__________________________________________________

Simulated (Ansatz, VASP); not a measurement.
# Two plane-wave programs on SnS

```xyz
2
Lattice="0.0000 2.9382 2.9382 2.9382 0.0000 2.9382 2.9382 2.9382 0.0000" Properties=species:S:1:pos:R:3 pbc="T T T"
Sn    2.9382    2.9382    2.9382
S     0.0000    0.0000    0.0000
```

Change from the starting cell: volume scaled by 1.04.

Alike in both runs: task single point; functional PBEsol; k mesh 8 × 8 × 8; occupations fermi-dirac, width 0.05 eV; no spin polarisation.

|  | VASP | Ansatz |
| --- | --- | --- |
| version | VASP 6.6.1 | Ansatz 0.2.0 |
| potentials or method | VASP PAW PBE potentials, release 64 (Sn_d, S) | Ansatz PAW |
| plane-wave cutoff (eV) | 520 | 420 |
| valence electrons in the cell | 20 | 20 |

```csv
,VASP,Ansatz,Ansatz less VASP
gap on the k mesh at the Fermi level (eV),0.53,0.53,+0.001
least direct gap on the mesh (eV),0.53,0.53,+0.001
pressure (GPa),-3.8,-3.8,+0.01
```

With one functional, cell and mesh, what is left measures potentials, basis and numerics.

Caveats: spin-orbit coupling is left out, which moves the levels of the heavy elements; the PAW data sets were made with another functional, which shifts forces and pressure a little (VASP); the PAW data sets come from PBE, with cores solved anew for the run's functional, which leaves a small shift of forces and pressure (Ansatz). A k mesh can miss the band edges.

__________________________________________________

WORK REQUEST>
Write out, unaltered, the lines from the opening of the listing through the line that includes "With one functional, cell".

PROBLEM SOLUTION>
Simulated (Ansatz, VASP); not a measurement.
# Two plane-wave programs on SnS

```xyz
2
Lattice="0.0000 2.9382 2.9382 2.9382 0.0000 2.9382 2.9382 2.9382 0.0000" Properties=species:S:1:pos:R:3 pbc="T T T"
Sn    2.9382    2.9382    2.9382
S     0.0000    0.0000    0.0000
```

Change from the starting cell: volume scaled by 1.04.

Alike in both runs: task single point; functional PBEsol; k mesh 8 × 8 × 8; occupations fermi-dirac, width 0.05 eV; no spin polarisation.

|  | VASP | Ansatz |
| --- | --- | --- |
| version | VASP 6.6.1 | Ansatz 0.2.0 |
| potentials or method | VASP PAW PBE potentials, release 64 (Sn_d, S) | Ansatz PAW |
| plane-wave cutoff (eV) | 520 | 420 |
| valence electrons in the cell | 20 | 20 |

```csv
,VASP,Ansatz,Ansatz less VASP
gap on the k mesh at the Fermi level (eV),0.53,0.53,+0.001
least direct gap on the mesh (eV),0.53,0.53,+0.001
pressure (GPa),-3.8,-3.8,+0.01
```

With one functional, cell and mesh, what is left measures potentials, basis and numerics.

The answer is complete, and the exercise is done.